## Listed records:
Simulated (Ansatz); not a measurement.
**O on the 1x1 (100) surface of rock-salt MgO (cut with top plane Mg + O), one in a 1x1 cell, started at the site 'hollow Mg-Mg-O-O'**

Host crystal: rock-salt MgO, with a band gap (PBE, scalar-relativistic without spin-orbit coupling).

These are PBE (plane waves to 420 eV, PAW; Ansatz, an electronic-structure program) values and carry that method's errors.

## Work request:
Each line of the listing must appear in the answer exactly as above.

## Response:
Simulated (Ansatz); not a measurement.
**O on the 1x1 (100) surface of rock-salt MgO (cut with top plane Mg + O), one in a 1x1 cell, started at the site 'hollow Mg-Mg-O-O'**

Host crystal: rock-salt MgO, with a band gap (PBE, scalar-relativistic without spin-orbit coupling).

These are PBE (plane waves to 420 eV, PAW; Ansatz, an electronic-structure program) values and carry that method's errors.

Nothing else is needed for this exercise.